* **EXERCISE**: Word for word, set down the listing that appears after this line.

================================
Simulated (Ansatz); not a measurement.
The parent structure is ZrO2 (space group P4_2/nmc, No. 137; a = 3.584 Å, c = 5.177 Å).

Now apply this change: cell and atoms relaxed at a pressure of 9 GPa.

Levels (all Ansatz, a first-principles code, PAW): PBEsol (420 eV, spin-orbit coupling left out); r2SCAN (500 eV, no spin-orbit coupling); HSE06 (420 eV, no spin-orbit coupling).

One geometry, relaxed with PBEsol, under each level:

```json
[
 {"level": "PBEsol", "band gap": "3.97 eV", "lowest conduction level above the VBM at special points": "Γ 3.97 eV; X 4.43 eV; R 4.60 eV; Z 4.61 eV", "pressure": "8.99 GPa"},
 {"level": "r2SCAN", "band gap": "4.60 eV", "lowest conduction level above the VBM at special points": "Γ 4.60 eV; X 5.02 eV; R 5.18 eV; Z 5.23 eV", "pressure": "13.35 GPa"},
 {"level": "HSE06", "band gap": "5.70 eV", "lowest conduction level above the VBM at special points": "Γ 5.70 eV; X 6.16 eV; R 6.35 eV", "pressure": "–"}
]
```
================================

* **TASK RESULT**:
Simulated (Ansatz); not a measurement.
The parent structure is ZrO2 (space group P4_2/nmc, No. 137; a = 3.584 Å, c = 5.177 Å).

Now apply this change: cell and atoms relaxed at a pressure of 9 GPa.

Levels (all Ansatz, a first-principles code, PAW): PBEsol (420 eV, spin-orbit coupling left out); r2SCAN (500 eV, no spin-orbit coupling); HSE06 (420 eV, no spin-orbit coupling).

One geometry, relaxed with PBEsol, under each level:

```json
[
 {"level": "PBEsol", "band gap": "3.97 eV", "lowest conduction level above the VBM at special points": "Γ 3.97 eV; X 4.43 eV; R 4.60 eV; Z 4.61 eV", "pressure": "8.99 GPa"},
 {"level": "r2SCAN", "band gap": "4.60 eV", "lowest conduction level above the VBM at special points": "Γ 4.60 eV; X 5.02 eV; R 5.18 eV; Z 5.23 eV", "pressure": "13.35 GPa"},
 {"level": "HSE06", "band gap": "5.70 eV", "lowest conduction level above the VBM at special points": "Γ 5.70 eV; X 6.16 eV; R 6.35 eV", "pressure": "–"}
]
```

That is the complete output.